*** Material supplied Section Begins ***

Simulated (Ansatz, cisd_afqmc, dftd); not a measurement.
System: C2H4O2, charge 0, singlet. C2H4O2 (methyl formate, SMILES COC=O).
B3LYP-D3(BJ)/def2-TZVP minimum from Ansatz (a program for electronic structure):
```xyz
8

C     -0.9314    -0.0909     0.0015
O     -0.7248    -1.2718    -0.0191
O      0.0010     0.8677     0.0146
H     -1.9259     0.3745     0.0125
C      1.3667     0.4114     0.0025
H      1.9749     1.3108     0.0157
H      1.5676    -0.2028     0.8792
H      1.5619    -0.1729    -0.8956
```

*** Material supplied Section Ends ***

* **Task item**
The whole of the material should be restated word for word.

* **Answer space**
Simulated (Ansatz, cisd_afqmc, dftd); not a measurement.
System: C2H4O2, charge 0, singlet. C2H4O2 (methyl formate, SMILES COC=O).
B3LYP-D3(BJ)/def2-TZVP minimum from Ansatz (a program for electronic structure):
```xyz
8

C     -0.9314    -0.0909     0.0015
O     -0.7248    -1.2718    -0.0191
O      0.0010     0.8677     0.0146
H     -1.9259     0.3745     0.0125
C      1.3667     0.4114     0.0025
H      1.9749     1.3108     0.0157
H      1.5676    -0.2028     0.8792
H      1.5619    -0.1729    -0.8956
```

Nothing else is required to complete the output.